What appears from the first line of the data below through the line containing "- method: RRKJ", both included, should be copied exactly, and nothing else.

· · · · ·
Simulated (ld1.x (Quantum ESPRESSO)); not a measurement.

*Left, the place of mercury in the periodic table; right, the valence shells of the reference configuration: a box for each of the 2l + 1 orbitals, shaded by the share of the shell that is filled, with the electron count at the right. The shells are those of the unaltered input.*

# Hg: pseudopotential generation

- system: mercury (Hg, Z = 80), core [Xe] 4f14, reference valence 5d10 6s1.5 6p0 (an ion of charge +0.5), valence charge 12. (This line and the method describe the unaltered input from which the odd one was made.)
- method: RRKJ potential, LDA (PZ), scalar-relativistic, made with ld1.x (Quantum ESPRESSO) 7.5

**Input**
· · · · ·

▶ **Task result**
Simulated (ld1.x (Quantum ESPRESSO)); not a measurement.

*Left, the place of mercury in the periodic table; right, the valence shells of the reference configuration: a box for each of the 2l + 1 orbitals, shaded by the share of the shell that is filled, with the electron count at the right. The shells are those of the unaltered input.*

# Hg: pseudopotential generation

- system: mercury (Hg, Z = 80), core [Xe] 4f14, reference valence 5d10 6s1.5 6p0 (an ion of charge +0.5), valence charge 12. (This line and the method describe the unaltered input from which the odd one was made.)
- method: RRKJ potential, LDA (PZ), scalar-relativistic, made with ld1.x (Quantum ESPRESSO) 7.5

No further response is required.